→ **WORK INSTRUCTION**:
Go through the data line by line from the top, retyping each exactly, and end with the line that contains "Quantum ESPRESSO 7.5;".

→ **EXTRACTED MATERIAL**:
-----
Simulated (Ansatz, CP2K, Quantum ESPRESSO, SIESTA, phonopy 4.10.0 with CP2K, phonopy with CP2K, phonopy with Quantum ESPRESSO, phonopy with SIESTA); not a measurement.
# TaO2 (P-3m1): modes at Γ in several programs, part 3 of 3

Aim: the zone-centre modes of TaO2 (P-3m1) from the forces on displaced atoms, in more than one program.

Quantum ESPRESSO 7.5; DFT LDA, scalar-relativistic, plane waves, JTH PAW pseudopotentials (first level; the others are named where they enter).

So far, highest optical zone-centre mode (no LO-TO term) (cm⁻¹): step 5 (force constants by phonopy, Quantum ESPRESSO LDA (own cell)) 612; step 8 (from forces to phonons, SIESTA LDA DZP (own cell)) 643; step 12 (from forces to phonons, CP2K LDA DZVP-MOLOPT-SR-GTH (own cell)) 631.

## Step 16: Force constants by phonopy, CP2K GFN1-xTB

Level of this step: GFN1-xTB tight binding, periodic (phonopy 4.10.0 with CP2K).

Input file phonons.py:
-----

→ **SOLUTION**:
Simulated (Ansatz, CP2K, Quantum ESPRESSO, SIESTA, phonopy 4.10.0 with CP2K, phonopy with CP2K, phonopy with Quantum ESPRESSO, phonopy with SIESTA); not a measurement.
# TaO2 (P-3m1): modes at Γ in several programs, part 3 of 3

Aim: the zone-centre modes of TaO2 (P-3m1) from the forces on displaced atoms, in more than one program.

Quantum ESPRESSO 7.5; DFT LDA, scalar-relativistic, plane waves, JTH PAW pseudopotentials (first level; the others are named where they enter).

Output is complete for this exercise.